- Task item -
Return the lines exactly as they stand, from the first of the material through the line containing "Question: Where do".

** Opening Extracted material block **

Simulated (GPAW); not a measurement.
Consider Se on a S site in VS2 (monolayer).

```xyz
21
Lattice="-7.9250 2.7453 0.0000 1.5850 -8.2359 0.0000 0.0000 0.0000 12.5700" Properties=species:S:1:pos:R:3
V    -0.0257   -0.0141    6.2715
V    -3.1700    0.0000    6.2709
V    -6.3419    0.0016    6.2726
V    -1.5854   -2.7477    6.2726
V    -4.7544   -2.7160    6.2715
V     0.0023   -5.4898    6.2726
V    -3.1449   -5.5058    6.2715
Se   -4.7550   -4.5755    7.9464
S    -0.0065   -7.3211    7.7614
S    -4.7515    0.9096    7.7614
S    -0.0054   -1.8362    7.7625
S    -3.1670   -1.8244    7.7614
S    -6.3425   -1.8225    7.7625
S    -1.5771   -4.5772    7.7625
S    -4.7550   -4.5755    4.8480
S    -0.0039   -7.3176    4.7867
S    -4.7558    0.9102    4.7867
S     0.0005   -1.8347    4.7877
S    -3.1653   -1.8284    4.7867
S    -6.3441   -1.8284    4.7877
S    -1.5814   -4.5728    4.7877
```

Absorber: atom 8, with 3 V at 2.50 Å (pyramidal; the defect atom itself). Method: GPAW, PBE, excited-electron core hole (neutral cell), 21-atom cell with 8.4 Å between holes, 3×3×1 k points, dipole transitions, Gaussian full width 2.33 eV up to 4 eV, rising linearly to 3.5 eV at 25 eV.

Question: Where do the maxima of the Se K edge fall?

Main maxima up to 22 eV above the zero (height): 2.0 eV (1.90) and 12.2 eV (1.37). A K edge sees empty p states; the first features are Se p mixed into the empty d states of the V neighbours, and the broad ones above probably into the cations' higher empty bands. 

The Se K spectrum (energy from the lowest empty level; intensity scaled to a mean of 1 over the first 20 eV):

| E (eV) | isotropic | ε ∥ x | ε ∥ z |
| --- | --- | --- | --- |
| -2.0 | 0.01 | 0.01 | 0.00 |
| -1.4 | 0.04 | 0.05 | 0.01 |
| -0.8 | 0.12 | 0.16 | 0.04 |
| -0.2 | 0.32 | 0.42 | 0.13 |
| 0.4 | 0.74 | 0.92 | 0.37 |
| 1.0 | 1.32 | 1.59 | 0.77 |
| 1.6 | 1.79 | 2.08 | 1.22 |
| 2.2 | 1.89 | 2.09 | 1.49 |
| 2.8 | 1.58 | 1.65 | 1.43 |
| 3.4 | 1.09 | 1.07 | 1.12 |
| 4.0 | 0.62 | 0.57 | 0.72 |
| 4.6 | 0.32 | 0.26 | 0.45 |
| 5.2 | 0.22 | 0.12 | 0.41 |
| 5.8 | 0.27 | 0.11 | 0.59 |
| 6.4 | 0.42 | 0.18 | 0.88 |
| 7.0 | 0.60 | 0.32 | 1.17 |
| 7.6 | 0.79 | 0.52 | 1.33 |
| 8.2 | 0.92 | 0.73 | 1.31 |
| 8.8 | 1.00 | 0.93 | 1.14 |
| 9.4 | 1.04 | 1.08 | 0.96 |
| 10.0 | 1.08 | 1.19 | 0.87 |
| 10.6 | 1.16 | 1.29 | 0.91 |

** Closing Extracted material block **

- Response area -
Simulated (GPAW); not a measurement.
Consider Se on a S site in VS2 (monolayer).

```xyz
21
Lattice="-7.9250 2.7453 0.0000 1.5850 -8.2359 0.0000 0.0000 0.0000 12.5700" Properties=species:S:1:pos:R:3
V    -0.0257   -0.0141    6.2715
V    -3.1700    0.0000    6.2709
V    -6.3419    0.0016    6.2726
V    -1.5854   -2.7477    6.2726
V    -4.7544   -2.7160    6.2715
V     0.0023   -5.4898    6.2726
V    -3.1449   -5.5058    6.2715
Se   -4.7550   -4.5755    7.9464
S    -0.0065   -7.3211    7.7614
S    -4.7515    0.9096    7.7614
S    -0.0054   -1.8362    7.7625
S    -3.1670   -1.8244    7.7614
S    -6.3425   -1.8225    7.7625
S    -1.5771   -4.5772    7.7625
S    -4.7550   -4.5755    4.8480
S    -0.0039   -7.3176    4.7867
S    -4.7558    0.9102    4.7867
S     0.0005   -1.8347    4.7877
S    -3.1653   -1.8284    4.7867
S    -6.3441   -1.8284    4.7877
S    -1.5814   -4.5728    4.7877
```

Absorber: atom 8, with 3 V at 2.50 Å (pyramidal; the defect atom itself). Method: GPAW, PBE, excited-electron core hole (neutral cell), 21-atom cell with 8.4 Å between holes, 3×3×1 k points, dipole transitions, Gaussian full width 2.33 eV up to 4 eV, rising linearly to 3.5 eV at 25 eV.

Question: Where do the maxima of the Se K edge fall?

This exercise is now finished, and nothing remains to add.